(Work item):
Only those lines in the data below from the line containing "Energy and stress" through the line containing "The energy (σ→0)", both included, should be restated word for word.

(Data shown):
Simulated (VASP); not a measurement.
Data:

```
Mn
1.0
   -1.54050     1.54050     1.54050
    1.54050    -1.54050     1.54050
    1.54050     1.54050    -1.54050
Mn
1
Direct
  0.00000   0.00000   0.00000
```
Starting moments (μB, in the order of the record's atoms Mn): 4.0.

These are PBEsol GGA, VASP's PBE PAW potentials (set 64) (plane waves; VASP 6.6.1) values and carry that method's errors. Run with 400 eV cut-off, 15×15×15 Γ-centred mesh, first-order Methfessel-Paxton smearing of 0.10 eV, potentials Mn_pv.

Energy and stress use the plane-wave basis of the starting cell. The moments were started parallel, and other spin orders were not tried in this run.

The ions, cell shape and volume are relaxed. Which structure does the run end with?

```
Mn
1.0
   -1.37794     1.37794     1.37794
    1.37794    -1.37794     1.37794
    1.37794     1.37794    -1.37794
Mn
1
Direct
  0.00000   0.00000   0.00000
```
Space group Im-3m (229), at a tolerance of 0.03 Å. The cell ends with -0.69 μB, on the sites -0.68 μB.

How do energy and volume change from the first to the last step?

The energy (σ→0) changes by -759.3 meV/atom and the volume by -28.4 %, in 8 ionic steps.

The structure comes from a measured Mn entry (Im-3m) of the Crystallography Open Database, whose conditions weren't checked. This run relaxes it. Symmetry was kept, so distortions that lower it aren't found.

(Reply):
Energy and stress use the plane-wave basis of the starting cell. The moments were started parallel, and other spin orders were not tried in this run.

The ions, cell shape and volume are relaxed. Which structure does the run end with?

```
Mn
1.0
   -1.37794     1.37794     1.37794
    1.37794    -1.37794     1.37794
    1.37794     1.37794    -1.37794
Mn
1
Direct
  0.00000   0.00000   0.00000
```
Space group Im-3m (229), at a tolerance of 0.03 Å. The cell ends with -0.69 μB, on the sites -0.68 μB.

How do energy and volume change from the first to the last step?

The energy (σ→0) changes by -759.3 meV/atom and the volume by -28.4 %, in 8 ionic steps.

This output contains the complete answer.